Work item => Reproduce, without any change, the span of lines from the opening of the records below to the line containing "Four-centre exchange: F–Si(F)(F)–O–Si(F)(F)–F", inclusive.

:: Recorded data
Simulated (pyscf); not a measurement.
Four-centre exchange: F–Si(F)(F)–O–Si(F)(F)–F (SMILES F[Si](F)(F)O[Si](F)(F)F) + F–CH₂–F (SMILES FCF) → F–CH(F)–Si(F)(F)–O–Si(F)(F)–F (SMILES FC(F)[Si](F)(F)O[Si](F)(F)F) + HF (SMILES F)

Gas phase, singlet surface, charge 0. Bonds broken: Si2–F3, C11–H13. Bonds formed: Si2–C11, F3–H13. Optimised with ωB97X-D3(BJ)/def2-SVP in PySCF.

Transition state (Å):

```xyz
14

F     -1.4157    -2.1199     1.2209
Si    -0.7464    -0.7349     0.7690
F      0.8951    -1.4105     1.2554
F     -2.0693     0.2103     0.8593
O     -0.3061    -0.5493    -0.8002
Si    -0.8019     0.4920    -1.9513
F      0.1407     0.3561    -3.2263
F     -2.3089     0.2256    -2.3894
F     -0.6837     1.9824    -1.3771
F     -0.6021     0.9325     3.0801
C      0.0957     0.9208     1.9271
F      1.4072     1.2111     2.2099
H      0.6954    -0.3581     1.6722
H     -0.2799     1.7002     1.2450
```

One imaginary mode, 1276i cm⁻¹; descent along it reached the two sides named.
::::

Task answer =>
Simulated (pyscf); not a measurement.
Four-centre exchange: F–Si(F)(F)–O–Si(F)(F)–F (SMILES F[Si](F)(F)O[Si](F)(F)F) + F–CH₂–F (SMILES FCF) → F–CH(F)–Si(F)(F)–O–Si(F)(F)–F (SMILES FC(F)[Si](F)(F)O[Si](F)(F)F) + HF (SMILES F)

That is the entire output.